(Available data)
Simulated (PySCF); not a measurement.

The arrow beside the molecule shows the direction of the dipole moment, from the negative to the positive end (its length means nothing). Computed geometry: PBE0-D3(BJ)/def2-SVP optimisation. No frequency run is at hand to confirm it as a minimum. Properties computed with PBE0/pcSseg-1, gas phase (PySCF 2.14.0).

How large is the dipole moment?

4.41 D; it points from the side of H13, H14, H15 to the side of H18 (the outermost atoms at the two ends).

(Work request)
From the data above, reproduce word for word the lines running from the line with "The arrow beside" to the line with "How large is the dipole moment?", ends included.

(Task answer)
The arrow beside the molecule shows the direction of the dipole moment, from the negative to the positive end (its length means nothing). Computed geometry: PBE0-D3(BJ)/def2-SVP optimisation. No frequency run is at hand to confirm it as a minimum. Properties computed with PBE0/pcSseg-1, gas phase (PySCF 2.14.0).

How large is the dipole moment?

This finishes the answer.